_REQUIREMENT:_
For this exercise, the reply is the listing below, reproduced exactly.

*** ENTRIES SHOWN Section Begins ***

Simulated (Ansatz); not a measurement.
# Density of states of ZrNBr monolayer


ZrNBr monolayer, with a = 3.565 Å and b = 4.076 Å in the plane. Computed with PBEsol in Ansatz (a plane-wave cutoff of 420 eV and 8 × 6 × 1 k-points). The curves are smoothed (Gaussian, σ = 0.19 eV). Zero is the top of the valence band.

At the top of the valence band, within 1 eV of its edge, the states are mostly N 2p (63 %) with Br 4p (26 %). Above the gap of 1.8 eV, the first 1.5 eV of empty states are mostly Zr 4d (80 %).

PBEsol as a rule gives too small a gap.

*** ENTRIES SHOWN Section Ends ***

_YOUR SOLUTION:_
Simulated (Ansatz); not a measurement.
# Density of states of ZrNBr monolayer


ZrNBr monolayer, with a = 3.565 Å and b = 4.076 Å in the plane. Computed with PBEsol in Ansatz (a plane-wave cutoff of 420 eV and 8 × 6 × 1 k-points). The curves are smoothed (Gaussian, σ = 0.19 eV). Zero is the top of the valence band.

At the top of the valence band, within 1 eV of its edge, the states are mostly N 2p (63 %) with Br 4p (26 %). Above the gap of 1.8 eV, the first 1.5 eV of empty states are mostly Zr 4d (80 %).

PBEsol as a rule gives too small a gap.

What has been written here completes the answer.